▶ WORK ORDER
How do the lines below between the ones holding "# Trial structures of Mo3As: starts and ends" and "Theory: DFT PBE, scalar-relativistic, plane", inclusive, read? Give them again exactly, with no other lines.

▶ INFORMATION
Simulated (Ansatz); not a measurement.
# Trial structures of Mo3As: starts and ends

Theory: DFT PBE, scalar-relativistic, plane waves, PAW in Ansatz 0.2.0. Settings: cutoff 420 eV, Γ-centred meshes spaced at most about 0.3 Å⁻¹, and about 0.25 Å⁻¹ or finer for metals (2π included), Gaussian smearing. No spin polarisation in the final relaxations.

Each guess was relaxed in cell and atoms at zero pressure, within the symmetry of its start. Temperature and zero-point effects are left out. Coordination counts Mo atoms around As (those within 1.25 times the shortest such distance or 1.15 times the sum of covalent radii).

▶ RESPONSE
# Trial structures of Mo3As: starts and ends

Theory: DFT PBE, scalar-relativistic, plane waves, PAW in Ansatz 0.2.0. Settings: cutoff 420 eV, Γ-centred meshes spaced at most about 0.3 Å⁻¹, and about 0.25 Å⁻¹ or finer for metals (2π included), Gaussian smearing. No spin polarisation in the final relaxations.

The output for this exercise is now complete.